**** Excerpted data
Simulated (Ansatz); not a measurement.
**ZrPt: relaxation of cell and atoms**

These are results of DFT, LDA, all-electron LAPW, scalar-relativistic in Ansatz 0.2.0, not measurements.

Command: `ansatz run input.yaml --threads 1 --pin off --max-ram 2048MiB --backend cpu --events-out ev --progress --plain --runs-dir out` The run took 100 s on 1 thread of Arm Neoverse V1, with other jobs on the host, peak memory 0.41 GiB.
********

Work request
Nothing in the records may be left out; transcribe all of them exactly.

Task response
Simulated (Ansatz); not a measurement.
**ZrPt: relaxation of cell and atoms**

These are results of DFT, LDA, all-electron LAPW, scalar-relativistic in Ansatz 0.2.0, not measurements.

Command: `ansatz run input.yaml --threads 1 --pin off --max-ram 2048MiB --backend cpu --events-out ev --progress --plain --runs-dir out` The run took 100 s on 1 thread of Arm Neoverse V1, with other jobs on the host, peak memory 0.41 GiB.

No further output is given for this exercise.